[Work task] Everything in the data below is left aside except the lines from the one containing "Job settings and" through the one containing "The driver reads"; repeat those exactly.

*** Opening of Records provided ***
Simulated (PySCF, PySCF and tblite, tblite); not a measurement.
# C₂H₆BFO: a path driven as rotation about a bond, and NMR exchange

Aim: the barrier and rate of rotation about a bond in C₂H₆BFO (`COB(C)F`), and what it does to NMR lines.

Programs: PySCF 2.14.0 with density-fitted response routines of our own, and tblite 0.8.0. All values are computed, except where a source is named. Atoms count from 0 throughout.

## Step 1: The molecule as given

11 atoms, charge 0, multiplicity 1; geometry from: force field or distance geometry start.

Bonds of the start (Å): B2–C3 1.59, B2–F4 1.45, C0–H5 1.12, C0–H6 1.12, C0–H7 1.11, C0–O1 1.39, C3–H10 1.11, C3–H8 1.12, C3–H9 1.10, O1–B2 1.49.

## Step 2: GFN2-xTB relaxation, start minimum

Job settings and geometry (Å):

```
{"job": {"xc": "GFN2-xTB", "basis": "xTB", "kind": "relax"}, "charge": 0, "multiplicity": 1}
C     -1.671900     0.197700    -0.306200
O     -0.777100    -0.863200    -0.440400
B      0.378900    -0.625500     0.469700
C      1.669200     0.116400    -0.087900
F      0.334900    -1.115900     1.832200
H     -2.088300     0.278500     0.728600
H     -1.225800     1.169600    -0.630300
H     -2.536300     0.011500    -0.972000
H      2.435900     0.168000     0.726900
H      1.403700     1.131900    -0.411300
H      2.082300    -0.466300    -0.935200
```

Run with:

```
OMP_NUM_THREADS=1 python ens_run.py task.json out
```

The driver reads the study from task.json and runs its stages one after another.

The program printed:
*** Close of Records provided ***

[Answer area]
Job settings and geometry (Å):

```
{"job": {"xc": "GFN2-xTB", "basis": "xTB", "kind": "relax"}, "charge": 0, "multiplicity": 1}
C     -1.671900     0.197700    -0.306200
O     -0.777100    -0.863200    -0.440400
B      0.378900    -0.625500     0.469700
C      1.669200     0.116400    -0.087900
F      0.334900    -1.115900     1.832200
H     -2.088300     0.278500     0.728600
H     -1.225800     1.169600    -0.630300
H     -2.536300     0.011500    -0.972000
H      2.435900     0.168000     0.726900
H      1.403700     1.131900    -0.411300
H      2.082300    -0.466300    -0.935200
```

Run with:

```
OMP_NUM_THREADS=1 python ens_run.py task.json out
```

The driver reads the study from task.json and runs its stages one after another.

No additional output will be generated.